_DATA SHOWN_:
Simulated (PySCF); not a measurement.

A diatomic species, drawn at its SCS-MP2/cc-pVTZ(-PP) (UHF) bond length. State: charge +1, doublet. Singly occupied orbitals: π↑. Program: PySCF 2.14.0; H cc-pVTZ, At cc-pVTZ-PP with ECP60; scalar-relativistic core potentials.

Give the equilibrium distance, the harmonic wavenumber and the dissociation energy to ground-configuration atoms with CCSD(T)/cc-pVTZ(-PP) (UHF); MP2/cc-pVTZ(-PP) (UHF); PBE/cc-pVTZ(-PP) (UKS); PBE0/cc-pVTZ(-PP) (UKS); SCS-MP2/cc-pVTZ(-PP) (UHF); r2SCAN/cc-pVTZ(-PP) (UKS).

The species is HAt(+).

_ACTIVITY_:
Lines from the top of the data above through the line containing "Give the equilibrium" must be repeated exactly. All other lines stay out.

_REPLY_:
Simulated (PySCF); not a measurement.

A diatomic species, drawn at its SCS-MP2/cc-pVTZ(-PP) (UHF) bond length. State: charge +1, doublet. Singly occupied orbitals: π↑. Program: PySCF 2.14.0; H cc-pVTZ, At cc-pVTZ-PP with ECP60; scalar-relativistic core potentials.

Give the equilibrium distance, the harmonic wavenumber and the dissociation energy to ground-configuration atoms with CCSD(T)/cc-pVTZ(-PP) (UHF); MP2/cc-pVTZ(-PP) (UHF); PBE/cc-pVTZ(-PP) (UKS); PBE0/cc-pVTZ(-PP) (UKS); SCS-MP2/cc-pVTZ(-PP) (UHF); r2SCAN/cc-pVTZ(-PP) (UKS).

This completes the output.